━━━━━━━━━━━━━━━━

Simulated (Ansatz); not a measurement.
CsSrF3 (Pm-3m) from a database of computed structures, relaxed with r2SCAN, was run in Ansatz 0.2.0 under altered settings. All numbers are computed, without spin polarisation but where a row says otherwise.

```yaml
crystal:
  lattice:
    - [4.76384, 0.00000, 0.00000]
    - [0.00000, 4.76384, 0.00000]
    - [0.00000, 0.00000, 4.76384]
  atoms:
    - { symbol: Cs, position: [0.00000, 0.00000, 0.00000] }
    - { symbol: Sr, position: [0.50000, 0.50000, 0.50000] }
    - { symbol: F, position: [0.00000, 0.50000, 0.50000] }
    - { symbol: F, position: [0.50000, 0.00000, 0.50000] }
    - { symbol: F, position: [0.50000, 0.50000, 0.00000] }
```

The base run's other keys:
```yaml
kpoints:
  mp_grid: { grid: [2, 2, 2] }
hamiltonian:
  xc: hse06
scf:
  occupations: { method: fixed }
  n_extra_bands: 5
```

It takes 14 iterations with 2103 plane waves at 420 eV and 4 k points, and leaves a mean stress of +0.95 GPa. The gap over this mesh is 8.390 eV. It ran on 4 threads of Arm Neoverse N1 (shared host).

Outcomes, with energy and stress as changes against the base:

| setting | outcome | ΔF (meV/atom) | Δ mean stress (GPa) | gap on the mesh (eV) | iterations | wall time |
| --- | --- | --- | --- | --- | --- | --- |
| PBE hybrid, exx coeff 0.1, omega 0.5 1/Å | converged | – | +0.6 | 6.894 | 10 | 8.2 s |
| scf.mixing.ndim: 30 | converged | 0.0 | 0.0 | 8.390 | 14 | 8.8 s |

━━━━━━━━━━━━━━━━

• Task item: An exact transcription of the data above is required.

• Your response:
Simulated (Ansatz); not a measurement.
CsSrF3 (Pm-3m) from a database of computed structures, relaxed with r2SCAN, was run in Ansatz 0.2.0 under altered settings. All numbers are computed, without spin polarisation but where a row says otherwise.

```yaml
crystal:
  lattice:
    - [4.76384, 0.00000, 0.00000]
    - [0.00000, 4.76384, 0.00000]
    - [0.00000, 0.00000, 4.76384]
  atoms:
    - { symbol: Cs, position: [0.00000, 0.00000, 0.00000] }
    - { symbol: Sr, position: [0.50000, 0.50000, 0.50000] }
    - { symbol: F, position: [0.00000, 0.50000, 0.50000] }
    - { symbol: F, position: [0.50000, 0.00000, 0.50000] }
    - { symbol: F, position: [0.50000, 0.50000, 0.00000] }
```

The base run's other keys:
```yaml
kpoints:
  mp_grid: { grid: [2, 2, 2] }
hamiltonian:
  xc: hse06
scf:
  occupations: { method: fixed }
  n_extra_bands: 5
```

It takes 14 iterations with 2103 plane waves at 420 eV and 4 k points, and leaves a mean stress of +0.95 GPa. The gap over this mesh is 8.390 eV. It ran on 4 threads of Arm Neoverse N1 (shared host).

Outcomes, with energy and stress as changes against the base:

| setting | outcome | ΔF (meV/atom) | Δ mean stress (GPa) | gap on the mesh (eV) | iterations | wall time |
| --- | --- | --- | --- | --- | --- | --- |
| PBE hybrid, exx coeff 0.1, omega 0.5 1/Å | converged | – | +0.6 | 6.894 | 10 | 8.2 s |
| scf.mixing.ndim: 30 | converged | 0.0 | 0.0 | 8.390 | 14 | 8.8 s |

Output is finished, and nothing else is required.